◆ ◆ ◆ ◆ ◆

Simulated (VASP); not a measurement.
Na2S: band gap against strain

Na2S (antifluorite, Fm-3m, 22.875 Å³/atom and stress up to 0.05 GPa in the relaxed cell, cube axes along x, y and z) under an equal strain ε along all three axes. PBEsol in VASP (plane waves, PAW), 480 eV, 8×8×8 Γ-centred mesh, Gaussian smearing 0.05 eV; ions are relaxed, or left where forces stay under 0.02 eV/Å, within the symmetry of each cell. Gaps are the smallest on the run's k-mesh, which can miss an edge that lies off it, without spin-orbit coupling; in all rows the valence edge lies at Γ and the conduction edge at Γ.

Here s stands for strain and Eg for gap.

◆ ◆ ◆ ◆ ◆

Requirement —
Write the records above out again, exactly as they are.

Answer area —
Simulated (VASP); not a measurement.
Na2S: band gap against strain

Na2S (antifluorite, Fm-3m, 22.875 Å³/atom and stress up to 0.05 GPa in the relaxed cell, cube axes along x, y and z) under an equal strain ε along all three axes. PBEsol in VASP (plane waves, PAW), 480 eV, 8×8×8 Γ-centred mesh, Gaussian smearing 0.05 eV; ions are relaxed, or left where forces stay under 0.02 eV/Å, within the symmetry of each cell. Gaps are the smallest on the run's k-mesh, which can miss an edge that lies off it, without spin-orbit coupling; in all rows the valence edge lies at Γ and the conduction edge at Γ.

Here s stands for strain and Eg for gap.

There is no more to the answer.